---*---

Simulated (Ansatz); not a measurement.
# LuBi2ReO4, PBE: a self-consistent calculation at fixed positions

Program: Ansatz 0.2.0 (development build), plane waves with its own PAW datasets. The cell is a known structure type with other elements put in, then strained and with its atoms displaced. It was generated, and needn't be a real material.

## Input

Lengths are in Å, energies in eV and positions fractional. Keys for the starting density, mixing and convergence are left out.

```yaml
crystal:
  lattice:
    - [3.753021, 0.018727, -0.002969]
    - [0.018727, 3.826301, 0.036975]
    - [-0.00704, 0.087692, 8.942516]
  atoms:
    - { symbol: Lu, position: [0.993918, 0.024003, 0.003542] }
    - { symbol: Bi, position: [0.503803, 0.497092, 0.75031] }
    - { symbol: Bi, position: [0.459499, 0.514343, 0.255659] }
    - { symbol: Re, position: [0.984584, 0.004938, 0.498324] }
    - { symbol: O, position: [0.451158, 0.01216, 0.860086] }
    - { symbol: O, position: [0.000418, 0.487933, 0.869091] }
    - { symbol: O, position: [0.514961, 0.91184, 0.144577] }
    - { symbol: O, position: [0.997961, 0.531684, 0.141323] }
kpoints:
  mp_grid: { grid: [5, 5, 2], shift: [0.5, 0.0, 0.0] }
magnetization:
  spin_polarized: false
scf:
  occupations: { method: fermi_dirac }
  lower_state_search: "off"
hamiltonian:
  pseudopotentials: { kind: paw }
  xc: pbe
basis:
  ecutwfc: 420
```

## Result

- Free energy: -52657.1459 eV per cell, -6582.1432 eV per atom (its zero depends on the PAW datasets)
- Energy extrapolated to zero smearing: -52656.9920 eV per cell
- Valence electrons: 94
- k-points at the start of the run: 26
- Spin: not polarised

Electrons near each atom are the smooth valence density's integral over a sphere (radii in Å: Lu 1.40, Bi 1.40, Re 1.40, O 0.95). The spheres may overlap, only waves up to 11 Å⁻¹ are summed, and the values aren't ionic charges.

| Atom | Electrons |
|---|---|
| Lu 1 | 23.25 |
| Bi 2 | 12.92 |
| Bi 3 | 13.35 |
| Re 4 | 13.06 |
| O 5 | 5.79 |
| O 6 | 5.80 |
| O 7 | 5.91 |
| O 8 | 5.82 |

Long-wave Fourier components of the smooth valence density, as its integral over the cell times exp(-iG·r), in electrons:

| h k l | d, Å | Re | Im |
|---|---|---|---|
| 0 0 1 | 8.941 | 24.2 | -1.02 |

---*---

Please give back the records exactly as written, beginning at the first line and including the line that holds "Atom | Electrons |" as the last.

Simulated (Ansatz); not a measurement.
# LuBi2ReO4, PBE: a self-consistent calculation at fixed positions

Program: Ansatz 0.2.0 (development build), plane waves with its own PAW datasets. The cell is a known structure type with other elements put in, then strained and with its atoms displaced. It was generated, and needn't be a real material.

## Input

Lengths are in Å, energies in eV and positions fractional. Keys for the starting density, mixing and convergence are left out.

```yaml
crystal:
  lattice:
    - [3.753021, 0.018727, -0.002969]
    - [0.018727, 3.826301, 0.036975]
    - [-0.00704, 0.087692, 8.942516]
  atoms:
    - { symbol: Lu, position: [0.993918, 0.024003, 0.003542] }
    - { symbol: Bi, position: [0.503803, 0.497092, 0.75031] }
    - { symbol: Bi, position: [0.459499, 0.514343, 0.255659] }
    - { symbol: Re, position: [0.984584, 0.004938, 0.498324] }
    - { symbol: O, position: [0.451158, 0.01216, 0.860086] }
    - { symbol: O, position: [0.000418, 0.487933, 0.869091] }
    - { symbol: O, position: [0.514961, 0.91184, 0.144577] }
    - { symbol: O, position: [0.997961, 0.531684, 0.141323] }
kpoints:
  mp_grid: { grid: [5, 5, 2], shift: [0.5, 0.0, 0.0] }
magnetization:
  spin_polarized: false
scf:
  occupations: { method: fermi_dirac }
  lower_state_search: "off"
hamiltonian:
  pseudopotentials: { kind: paw }
  xc: pbe
basis:
  ecutwfc: 420
```

## Result

- Free energy: -52657.1459 eV per cell, -6582.1432 eV per atom (its zero depends on the PAW datasets)
- Energy extrapolated to zero smearing: -52656.9920 eV per cell
- Valence electrons: 94
- k-points at the start of the run: 26
- Spin: not polarised

Electrons near each atom are the smooth valence density's integral over a sphere (radii in Å: Lu 1.40, Bi 1.40, Re 1.40, O 0.95). The spheres may overlap, only waves up to 11 Å⁻¹ are summed, and the values aren't ionic charges.

| Atom | Electrons |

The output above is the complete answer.